○ ○ ○ ○ ○ ○ ○
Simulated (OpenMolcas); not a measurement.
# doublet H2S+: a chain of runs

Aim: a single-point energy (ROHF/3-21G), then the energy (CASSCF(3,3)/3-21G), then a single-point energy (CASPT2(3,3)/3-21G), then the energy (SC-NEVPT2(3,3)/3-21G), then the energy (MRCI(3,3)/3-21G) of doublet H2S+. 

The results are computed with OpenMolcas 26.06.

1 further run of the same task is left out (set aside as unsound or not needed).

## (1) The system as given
○ ○ ○ ○ ○ ○ ○

### [TASK ITEM]
Only an exact copy of the data above will do.

### [PROBLEM SOLUTION]
Simulated (OpenMolcas); not a measurement.
# doublet H2S+: a chain of runs

Aim: a single-point energy (ROHF/3-21G), then the energy (CASSCF(3,3)/3-21G), then a single-point energy (CASPT2(3,3)/3-21G), then the energy (SC-NEVPT2(3,3)/3-21G), then the energy (MRCI(3,3)/3-21G) of doublet H2S+. 

The results are computed with OpenMolcas 26.06.

1 further run of the same task is left out (set aside as unsound or not needed).

## (1) The system as given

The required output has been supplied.